■ **Excerpted data**
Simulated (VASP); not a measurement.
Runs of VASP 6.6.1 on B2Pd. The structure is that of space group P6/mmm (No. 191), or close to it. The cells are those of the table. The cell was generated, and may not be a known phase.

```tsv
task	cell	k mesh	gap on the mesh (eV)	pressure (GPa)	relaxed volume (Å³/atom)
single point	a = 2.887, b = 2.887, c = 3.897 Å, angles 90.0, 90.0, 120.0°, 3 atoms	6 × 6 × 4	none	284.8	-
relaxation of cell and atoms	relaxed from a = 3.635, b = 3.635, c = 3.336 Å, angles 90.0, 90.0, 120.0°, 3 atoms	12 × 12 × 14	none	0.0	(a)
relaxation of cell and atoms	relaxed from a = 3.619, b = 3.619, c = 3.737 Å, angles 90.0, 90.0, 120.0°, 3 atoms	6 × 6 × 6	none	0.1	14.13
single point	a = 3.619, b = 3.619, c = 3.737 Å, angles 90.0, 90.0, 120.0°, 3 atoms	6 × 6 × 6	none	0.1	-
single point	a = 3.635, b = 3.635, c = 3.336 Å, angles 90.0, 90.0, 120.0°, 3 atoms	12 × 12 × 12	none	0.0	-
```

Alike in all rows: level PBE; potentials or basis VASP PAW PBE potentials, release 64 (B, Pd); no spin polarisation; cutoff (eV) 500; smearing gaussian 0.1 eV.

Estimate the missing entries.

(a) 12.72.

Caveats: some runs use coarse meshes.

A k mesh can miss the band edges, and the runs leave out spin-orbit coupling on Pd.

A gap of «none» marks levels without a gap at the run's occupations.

■ **Work task**
Lines from the top of the data above through the line with "A k mesh can", both ends included: copy them exactly, nothing more.

■ **Exercise answer**
Simulated (VASP); not a measurement.
Runs of VASP 6.6.1 on B2Pd. The structure is that of space group P6/mmm (No. 191), or close to it. The cells are those of the table. The cell was generated, and may not be a known phase.

```tsv
task	cell	k mesh	gap on the mesh (eV)	pressure (GPa)	relaxed volume (Å³/atom)
single point	a = 2.887, b = 2.887, c = 3.897 Å, angles 90.0, 90.0, 120.0°, 3 atoms	6 × 6 × 4	none	284.8	-
relaxation of cell and atoms	relaxed from a = 3.635, b = 3.635, c = 3.336 Å, angles 90.0, 90.0, 120.0°, 3 atoms	12 × 12 × 14	none	0.0	(a)
relaxation of cell and atoms	relaxed from a = 3.619, b = 3.619, c = 3.737 Å, angles 90.0, 90.0, 120.0°, 3 atoms	6 × 6 × 6	none	0.1	14.13
single point	a = 3.619, b = 3.619, c = 3.737 Å, angles 90.0, 90.0, 120.0°, 3 atoms	6 × 6 × 6	none	0.1	-
single point	a = 3.635, b = 3.635, c = 3.336 Å, angles 90.0, 90.0, 120.0°, 3 atoms	12 × 12 × 12	none	0.0	-
```

Alike in all rows: level PBE; potentials or basis VASP PAW PBE potentials, release 64 (B, Pd); no spin polarisation; cutoff (eV) 500; smearing gaussian 0.1 eV.

Estimate the missing entries.

(a) 12.72.

Caveats: some runs use coarse meshes.

A k mesh can miss the band edges, and the runs leave out spin-orbit coupling on Pd.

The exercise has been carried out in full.